# Task item:
All of the records below are to be copied exactly.

___ Data extracts

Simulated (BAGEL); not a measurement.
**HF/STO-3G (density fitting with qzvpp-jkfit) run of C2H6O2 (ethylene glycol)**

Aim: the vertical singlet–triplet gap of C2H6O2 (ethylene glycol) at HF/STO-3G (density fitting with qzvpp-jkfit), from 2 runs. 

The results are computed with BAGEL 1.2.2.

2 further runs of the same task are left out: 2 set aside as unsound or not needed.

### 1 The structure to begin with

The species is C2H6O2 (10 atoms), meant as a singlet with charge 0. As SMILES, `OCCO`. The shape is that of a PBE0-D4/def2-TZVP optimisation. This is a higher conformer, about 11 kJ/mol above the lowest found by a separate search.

______

# Your response:
Simulated (BAGEL); not a measurement.
**HF/STO-3G (density fitting with qzvpp-jkfit) run of C2H6O2 (ethylene glycol)**

Aim: the vertical singlet–triplet gap of C2H6O2 (ethylene glycol) at HF/STO-3G (density fitting with qzvpp-jkfit), from 2 runs. 

The results are computed with BAGEL 1.2.2.

2 further runs of the same task are left out: 2 set aside as unsound or not needed.

### 1 The structure to begin with

The species is C2H6O2 (10 atoms), meant as a singlet with charge 0. As SMILES, `OCCO`. The shape is that of a PBE0-D4/def2-TZVP optimisation. This is a higher conformer, about 11 kJ/mol above the lowest found by a separate search.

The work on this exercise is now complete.